The records that follow should be copied in full, exactly as they read.

*** Exercise data ***

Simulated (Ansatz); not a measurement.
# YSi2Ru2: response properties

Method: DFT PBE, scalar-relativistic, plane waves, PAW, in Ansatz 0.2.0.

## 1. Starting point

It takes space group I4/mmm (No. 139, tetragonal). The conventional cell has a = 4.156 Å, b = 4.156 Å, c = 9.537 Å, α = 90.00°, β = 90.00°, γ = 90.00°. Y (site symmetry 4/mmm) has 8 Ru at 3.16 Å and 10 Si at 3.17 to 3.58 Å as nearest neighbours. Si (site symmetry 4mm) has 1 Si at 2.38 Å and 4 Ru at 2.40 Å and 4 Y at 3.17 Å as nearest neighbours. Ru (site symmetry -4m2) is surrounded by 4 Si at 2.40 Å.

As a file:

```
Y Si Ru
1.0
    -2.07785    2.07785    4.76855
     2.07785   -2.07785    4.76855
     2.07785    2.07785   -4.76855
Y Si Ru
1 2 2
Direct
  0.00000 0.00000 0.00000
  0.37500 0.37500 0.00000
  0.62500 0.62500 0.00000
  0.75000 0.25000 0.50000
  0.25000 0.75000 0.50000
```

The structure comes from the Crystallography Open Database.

*** End of Exercise data ***

Answer box:
Simulated (Ansatz); not a measurement.
# YSi2Ru2: response properties

Method: DFT PBE, scalar-relativistic, plane waves, PAW, in Ansatz 0.2.0.

## 1. Starting point

It takes space group I4/mmm (No. 139, tetragonal). The conventional cell has a = 4.156 Å, b = 4.156 Å, c = 9.537 Å, α = 90.00°, β = 90.00°, γ = 90.00°. Y (site symmetry 4/mmm) has 8 Ru at 3.16 Å and 10 Si at 3.17 to 3.58 Å as nearest neighbours. Si (site symmetry 4mm) has 1 Si at 2.38 Å and 4 Ru at 2.40 Å and 4 Y at 3.17 Å as nearest neighbours. Ru (site symmetry -4m2) is surrounded by 4 Si at 2.40 Å.

As a file:

```
Y Si Ru
1.0
    -2.07785    2.07785    4.76855
     2.07785   -2.07785    4.76855
     2.07785    2.07785   -4.76855
Y Si Ru
1 2 2
Direct
  0.00000 0.00000 0.00000
  0.37500 0.37500 0.00000
  0.62500 0.62500 0.00000
  0.75000 0.25000 0.50000
  0.25000 0.75000 0.50000
```

The structure comes from the Crystallography Open Database.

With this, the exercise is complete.